=== Begin Enclosure ===

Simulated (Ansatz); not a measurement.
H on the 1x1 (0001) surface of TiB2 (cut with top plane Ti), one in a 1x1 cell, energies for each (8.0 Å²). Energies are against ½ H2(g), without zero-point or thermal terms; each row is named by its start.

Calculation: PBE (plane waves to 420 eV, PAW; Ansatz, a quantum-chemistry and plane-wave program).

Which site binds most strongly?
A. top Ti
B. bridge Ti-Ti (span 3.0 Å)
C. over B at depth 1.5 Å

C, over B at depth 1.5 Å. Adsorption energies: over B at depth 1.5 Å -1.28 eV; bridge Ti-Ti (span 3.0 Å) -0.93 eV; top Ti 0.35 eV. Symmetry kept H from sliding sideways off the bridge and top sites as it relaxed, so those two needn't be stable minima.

=== End Enclosure ===

What is needed here is an exact reproduction of all the entries.

Simulated (Ansatz); not a measurement.
H on the 1x1 (0001) surface of TiB2 (cut with top plane Ti), one in a 1x1 cell, energies for each (8.0 Å²). Energies are against ½ H2(g), without zero-point or thermal terms; each row is named by its start.

Calculation: PBE (plane waves to 420 eV, PAW; Ansatz, a quantum-chemistry and plane-wave program).

Which site binds most strongly?
A. top Ti
B. bridge Ti-Ti (span 3.0 Å)
C. over B at depth 1.5 Å

C, over B at depth 1.5 Å. Adsorption energies: over B at depth 1.5 Å -1.28 eV; bridge Ti-Ti (span 3.0 Å) -0.93 eV; top Ti 0.35 eV. Symmetry kept H from sliding sideways off the bridge and top sites as it relaxed, so those two needn't be stable minima.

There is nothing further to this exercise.